**Activity**: Without changing a single word, output each entry.

**Dataset records**:
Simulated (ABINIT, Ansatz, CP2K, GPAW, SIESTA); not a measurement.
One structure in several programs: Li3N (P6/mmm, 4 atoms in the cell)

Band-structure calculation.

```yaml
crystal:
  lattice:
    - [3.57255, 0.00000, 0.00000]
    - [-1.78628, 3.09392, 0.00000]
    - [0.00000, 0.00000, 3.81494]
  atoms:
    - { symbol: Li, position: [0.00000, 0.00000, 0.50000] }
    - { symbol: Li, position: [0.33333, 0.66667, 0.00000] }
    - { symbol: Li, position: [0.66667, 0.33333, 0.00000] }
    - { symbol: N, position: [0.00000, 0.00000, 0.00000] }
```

**Task output**:
Simulated (ABINIT, Ansatz, CP2K, GPAW, SIESTA); not a measurement.
One structure in several programs: Li3N (P6/mmm, 4 atoms in the cell)

Band-structure calculation.

```yaml
crystal:
  lattice:
    - [3.57255, 0.00000, 0.00000]
    - [-1.78628, 3.09392, 0.00000]
    - [0.00000, 0.00000, 3.81494]
  atoms:
    - { symbol: Li, position: [0.00000, 0.00000, 0.50000] }
    - { symbol: Li, position: [0.33333, 0.66667, 0.00000] }
    - { symbol: Li, position: [0.66667, 0.33333, 0.00000] }
    - { symbol: N, position: [0.00000, 0.00000, 0.00000] }
```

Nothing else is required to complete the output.